[Action item] Every record is to be printed exactly as it appears.

*** Opening Excerpted data ***

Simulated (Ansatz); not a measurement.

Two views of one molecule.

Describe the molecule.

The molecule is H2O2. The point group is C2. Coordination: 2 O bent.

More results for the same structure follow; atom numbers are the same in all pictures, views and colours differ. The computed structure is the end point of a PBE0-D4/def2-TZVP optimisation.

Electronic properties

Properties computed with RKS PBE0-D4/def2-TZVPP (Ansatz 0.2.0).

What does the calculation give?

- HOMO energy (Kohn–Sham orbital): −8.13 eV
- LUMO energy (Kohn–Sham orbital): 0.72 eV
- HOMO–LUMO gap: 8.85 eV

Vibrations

*** Closing Excerpted data ***

[Response box]
Simulated (Ansatz); not a measurement.

Two views of one molecule.

Describe the molecule.

The molecule is H2O2. The point group is C2. Coordination: 2 O bent.

More results for the same structure follow; atom numbers are the same in all pictures, views and colours differ. The computed structure is the end point of a PBE0-D4/def2-TZVP optimisation.

Electronic properties

Properties computed with RKS PBE0-D4/def2-TZVPP (Ansatz 0.2.0).

What does the calculation give?

- HOMO energy (Kohn–Sham orbital): −8.13 eV
- LUMO energy (Kohn–Sham orbital): 0.72 eV
- HOMO–LUMO gap: 8.85 eV

Vibrations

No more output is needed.